WORK TASK ::
Please give back, word for word, each line from the start of the entries through the one in which "Main program and" is found.

------ GIVEN RECORDS

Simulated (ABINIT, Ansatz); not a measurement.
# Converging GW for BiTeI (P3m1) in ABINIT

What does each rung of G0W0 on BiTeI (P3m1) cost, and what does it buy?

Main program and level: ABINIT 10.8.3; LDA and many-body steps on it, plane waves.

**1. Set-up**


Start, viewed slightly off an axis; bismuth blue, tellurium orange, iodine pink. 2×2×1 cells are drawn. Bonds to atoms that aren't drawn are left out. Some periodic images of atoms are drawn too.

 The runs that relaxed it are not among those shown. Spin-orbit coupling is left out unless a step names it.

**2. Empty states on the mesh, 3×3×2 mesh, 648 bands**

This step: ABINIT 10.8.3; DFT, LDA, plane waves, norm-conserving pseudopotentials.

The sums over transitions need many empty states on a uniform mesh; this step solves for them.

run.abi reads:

------------

ANSWER BOX ::
Simulated (ABINIT, Ansatz); not a measurement.
# Converging GW for BiTeI (P3m1) in ABINIT

What does each rung of G0W0 on BiTeI (P3m1) cost, and what does it buy?

Main program and level: ABINIT 10.8.3; LDA and many-body steps on it, plane waves.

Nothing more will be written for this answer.